* Entries supplied *
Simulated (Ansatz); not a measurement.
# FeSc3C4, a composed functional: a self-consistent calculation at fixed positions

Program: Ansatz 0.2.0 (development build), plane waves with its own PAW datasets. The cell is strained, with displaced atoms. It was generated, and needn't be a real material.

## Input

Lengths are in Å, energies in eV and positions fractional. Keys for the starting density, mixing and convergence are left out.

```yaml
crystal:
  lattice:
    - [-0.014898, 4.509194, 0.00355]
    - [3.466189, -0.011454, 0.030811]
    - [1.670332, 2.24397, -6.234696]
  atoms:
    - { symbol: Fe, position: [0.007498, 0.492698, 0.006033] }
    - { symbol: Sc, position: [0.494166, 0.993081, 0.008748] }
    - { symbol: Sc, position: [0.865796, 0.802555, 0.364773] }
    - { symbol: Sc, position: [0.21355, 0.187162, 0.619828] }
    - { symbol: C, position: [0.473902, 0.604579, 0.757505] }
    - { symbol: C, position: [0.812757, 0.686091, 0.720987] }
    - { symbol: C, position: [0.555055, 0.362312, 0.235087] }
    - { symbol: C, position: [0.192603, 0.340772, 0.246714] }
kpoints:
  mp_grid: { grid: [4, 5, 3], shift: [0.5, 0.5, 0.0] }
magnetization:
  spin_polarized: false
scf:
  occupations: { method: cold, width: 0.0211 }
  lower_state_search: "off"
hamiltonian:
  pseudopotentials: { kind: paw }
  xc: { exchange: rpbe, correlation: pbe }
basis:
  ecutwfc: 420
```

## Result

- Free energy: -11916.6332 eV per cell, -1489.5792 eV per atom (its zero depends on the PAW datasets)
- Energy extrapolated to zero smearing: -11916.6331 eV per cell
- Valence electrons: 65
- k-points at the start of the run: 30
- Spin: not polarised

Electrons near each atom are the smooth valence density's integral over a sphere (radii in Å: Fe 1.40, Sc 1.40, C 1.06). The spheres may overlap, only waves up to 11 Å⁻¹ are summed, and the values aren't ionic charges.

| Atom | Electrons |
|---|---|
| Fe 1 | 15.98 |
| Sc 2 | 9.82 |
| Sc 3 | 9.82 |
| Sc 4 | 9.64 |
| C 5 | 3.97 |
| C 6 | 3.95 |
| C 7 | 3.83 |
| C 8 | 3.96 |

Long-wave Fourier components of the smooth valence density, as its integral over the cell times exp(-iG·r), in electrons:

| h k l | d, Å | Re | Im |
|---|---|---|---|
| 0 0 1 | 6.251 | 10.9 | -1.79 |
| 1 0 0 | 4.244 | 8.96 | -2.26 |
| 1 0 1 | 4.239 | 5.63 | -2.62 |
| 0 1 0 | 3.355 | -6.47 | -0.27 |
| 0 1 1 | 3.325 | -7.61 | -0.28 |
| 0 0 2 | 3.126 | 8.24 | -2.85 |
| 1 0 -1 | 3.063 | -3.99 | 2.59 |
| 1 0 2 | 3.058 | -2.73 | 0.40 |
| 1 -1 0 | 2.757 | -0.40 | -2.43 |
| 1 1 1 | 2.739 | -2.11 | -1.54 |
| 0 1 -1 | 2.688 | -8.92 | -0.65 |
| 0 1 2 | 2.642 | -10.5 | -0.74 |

* Work order *
The lines from the beginning of the records through the line containing "# FeSc3C4, a" should be reproduced exactly. Include nothing else.

* Answer area *
Simulated (Ansatz); not a measurement.
# FeSc3C4, a composed functional: a self-consistent calculation at fixed positions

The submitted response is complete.